◆ **INFORMATION**
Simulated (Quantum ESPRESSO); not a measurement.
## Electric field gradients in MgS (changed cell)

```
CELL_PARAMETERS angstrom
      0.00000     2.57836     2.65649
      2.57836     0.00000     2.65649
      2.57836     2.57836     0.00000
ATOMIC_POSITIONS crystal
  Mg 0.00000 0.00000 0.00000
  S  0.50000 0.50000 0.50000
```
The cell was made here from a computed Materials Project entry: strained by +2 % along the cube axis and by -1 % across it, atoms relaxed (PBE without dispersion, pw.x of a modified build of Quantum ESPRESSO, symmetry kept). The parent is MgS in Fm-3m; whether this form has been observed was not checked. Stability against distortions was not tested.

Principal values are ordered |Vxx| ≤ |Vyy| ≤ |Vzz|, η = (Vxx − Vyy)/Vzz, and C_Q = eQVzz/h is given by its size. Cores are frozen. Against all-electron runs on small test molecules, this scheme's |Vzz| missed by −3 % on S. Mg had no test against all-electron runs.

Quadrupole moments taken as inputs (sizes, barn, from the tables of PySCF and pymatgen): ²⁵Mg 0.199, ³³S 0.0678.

◆ **EXERCISE**
From the material above, copy exactly the lines between the line holding "The cell was" and the line holding "Principal values are", inclusive, and only those.

◆ **EXERCISE ANSWER**
The cell was made here from a computed Materials Project entry: strained by +2 % along the cube axis and by -1 % across it, atoms relaxed (PBE without dispersion, pw.x of a modified build of Quantum ESPRESSO, symmetry kept). The parent is MgS in Fm-3m; whether this form has been observed was not checked. Stability against distortions was not tested.

Principal values are ordered |Vxx| ≤ |Vyy| ≤ |Vzz|, η = (Vxx − Vyy)/Vzz, and C_Q = eQVzz/h is given by its size. Cores are frozen. Against all-electron runs on small test molecules, this scheme's |Vzz| missed by −3 % on S. Mg had no test against all-electron runs.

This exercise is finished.